> [Task item]:
Could you print every entry below exactly as given?

====

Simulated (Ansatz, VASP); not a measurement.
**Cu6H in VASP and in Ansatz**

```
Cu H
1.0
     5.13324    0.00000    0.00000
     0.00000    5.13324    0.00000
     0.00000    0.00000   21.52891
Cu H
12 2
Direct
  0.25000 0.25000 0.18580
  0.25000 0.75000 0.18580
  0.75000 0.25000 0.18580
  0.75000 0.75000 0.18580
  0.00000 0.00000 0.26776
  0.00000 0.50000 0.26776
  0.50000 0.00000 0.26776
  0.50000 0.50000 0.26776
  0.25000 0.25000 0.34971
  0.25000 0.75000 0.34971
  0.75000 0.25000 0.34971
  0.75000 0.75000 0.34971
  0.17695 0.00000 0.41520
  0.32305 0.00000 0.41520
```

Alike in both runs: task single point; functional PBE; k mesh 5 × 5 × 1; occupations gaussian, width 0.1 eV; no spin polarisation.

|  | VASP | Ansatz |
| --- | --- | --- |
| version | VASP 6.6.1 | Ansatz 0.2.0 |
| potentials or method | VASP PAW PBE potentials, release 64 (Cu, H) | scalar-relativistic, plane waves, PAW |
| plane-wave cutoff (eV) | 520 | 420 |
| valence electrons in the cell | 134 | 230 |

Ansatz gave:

====

> [Task response]:
Simulated (Ansatz, VASP); not a measurement.
**Cu6H in VASP and in Ansatz**

```
Cu H
1.0
     5.13324    0.00000    0.00000
     0.00000    5.13324    0.00000
     0.00000    0.00000   21.52891
Cu H
12 2
Direct
  0.25000 0.25000 0.18580
  0.25000 0.75000 0.18580
  0.75000 0.25000 0.18580
  0.75000 0.75000 0.18580
  0.00000 0.00000 0.26776
  0.00000 0.50000 0.26776
  0.50000 0.00000 0.26776
  0.50000 0.50000 0.26776
  0.25000 0.25000 0.34971
  0.25000 0.75000 0.34971
  0.75000 0.25000 0.34971
  0.75000 0.75000 0.34971
  0.17695 0.00000 0.41520
  0.32305 0.00000 0.41520
```

Alike in both runs: task single point; functional PBE; k mesh 5 × 5 × 1; occupations gaussian, width 0.1 eV; no spin polarisation.

|  | VASP | Ansatz |
| --- | --- | --- |
| version | VASP 6.6.1 | Ansatz 0.2.0 |
| potentials or method | VASP PAW PBE potentials, release 64 (Cu, H) | scalar-relativistic, plane waves, PAW |
| plane-wave cutoff (eV) | 520 | 420 |
| valence electrons in the cell | 134 | 230 |

Ansatz gave:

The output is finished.